WORK INSTRUCTION:
Write out again, exactly, the lines of the listing below from the first one through the one that contains "2 inputs are", and no other lines.

DATASET EXTRACT:
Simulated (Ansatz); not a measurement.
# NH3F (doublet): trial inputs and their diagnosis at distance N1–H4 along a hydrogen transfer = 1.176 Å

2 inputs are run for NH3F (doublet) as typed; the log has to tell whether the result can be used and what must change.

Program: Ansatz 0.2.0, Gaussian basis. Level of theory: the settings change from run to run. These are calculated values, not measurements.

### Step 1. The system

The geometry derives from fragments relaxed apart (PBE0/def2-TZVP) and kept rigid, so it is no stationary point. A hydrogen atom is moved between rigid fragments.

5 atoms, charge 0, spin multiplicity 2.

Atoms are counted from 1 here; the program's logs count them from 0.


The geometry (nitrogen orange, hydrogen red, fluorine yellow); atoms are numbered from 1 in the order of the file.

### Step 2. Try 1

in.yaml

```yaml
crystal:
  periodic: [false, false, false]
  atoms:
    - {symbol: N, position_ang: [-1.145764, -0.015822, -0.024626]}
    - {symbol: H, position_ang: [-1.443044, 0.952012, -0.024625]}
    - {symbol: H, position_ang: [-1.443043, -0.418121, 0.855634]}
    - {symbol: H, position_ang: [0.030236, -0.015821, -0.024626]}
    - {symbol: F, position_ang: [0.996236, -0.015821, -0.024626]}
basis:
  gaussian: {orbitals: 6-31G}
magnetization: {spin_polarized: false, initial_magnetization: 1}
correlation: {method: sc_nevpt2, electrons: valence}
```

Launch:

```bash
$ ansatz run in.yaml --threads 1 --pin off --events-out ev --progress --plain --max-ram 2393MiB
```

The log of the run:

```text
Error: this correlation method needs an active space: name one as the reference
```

TASK SOLUTION:
Simulated (Ansatz); not a measurement.
# NH3F (doublet): trial inputs and their diagnosis at distance N1–H4 along a hydrogen transfer = 1.176 Å

2 inputs are run for NH3F (doublet) as typed; the log has to tell whether the result can be used and what must change.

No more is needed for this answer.